- _The data_

---*---

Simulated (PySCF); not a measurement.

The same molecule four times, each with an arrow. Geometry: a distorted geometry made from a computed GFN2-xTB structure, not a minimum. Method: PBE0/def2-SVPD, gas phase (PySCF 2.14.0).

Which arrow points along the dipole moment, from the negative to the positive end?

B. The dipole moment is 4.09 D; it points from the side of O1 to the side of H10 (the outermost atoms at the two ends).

---*---

- _Brief_
Type the data out again, exactly.

- _Task result_
Simulated (PySCF); not a measurement.

The same molecule four times, each with an arrow. Geometry: a distorted geometry made from a computed GFN2-xTB structure, not a minimum. Method: PBE0/def2-SVPD, gas phase (PySCF 2.14.0).

Which arrow points along the dipole moment, from the negative to the positive end?

B. The dipole moment is 4.09 D; it points from the side of O1 to the side of H10 (the outermost atoms at the two ends).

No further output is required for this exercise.